Return the material unaltered, line by line.

Material shown: Begin
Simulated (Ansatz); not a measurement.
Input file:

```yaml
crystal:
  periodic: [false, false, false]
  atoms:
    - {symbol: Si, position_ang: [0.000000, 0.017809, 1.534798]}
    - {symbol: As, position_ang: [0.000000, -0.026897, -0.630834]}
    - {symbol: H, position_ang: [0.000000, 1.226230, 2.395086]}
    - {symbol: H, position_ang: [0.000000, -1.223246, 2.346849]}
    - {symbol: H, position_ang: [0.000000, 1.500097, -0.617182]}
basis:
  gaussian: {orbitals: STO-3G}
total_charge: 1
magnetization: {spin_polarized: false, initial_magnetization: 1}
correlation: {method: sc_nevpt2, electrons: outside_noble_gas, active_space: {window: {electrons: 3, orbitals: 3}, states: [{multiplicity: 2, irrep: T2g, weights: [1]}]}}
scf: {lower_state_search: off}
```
Material shown: End

Your response:
Simulated (Ansatz); not a measurement.
Input file:

```yaml
crystal:
  periodic: [false, false, false]
  atoms:
    - {symbol: Si, position_ang: [0.000000, 0.017809, 1.534798]}
    - {symbol: As, position_ang: [0.000000, -0.026897, -0.630834]}
    - {symbol: H, position_ang: [0.000000, 1.226230, 2.395086]}
    - {symbol: H, position_ang: [0.000000, -1.223246, 2.346849]}
    - {symbol: H, position_ang: [0.000000, 1.500097, -0.617182]}
basis:
  gaussian: {orbitals: STO-3G}
total_charge: 1
magnetization: {spin_polarized: false, initial_magnetization: 1}
correlation: {method: sc_nevpt2, electrons: outside_noble_gas, active_space: {window: {electrons: 3, orbitals: 3}, states: [{multiplicity: 2, irrep: T2g, weights: [1]}]}}
scf: {lower_state_search: off}
```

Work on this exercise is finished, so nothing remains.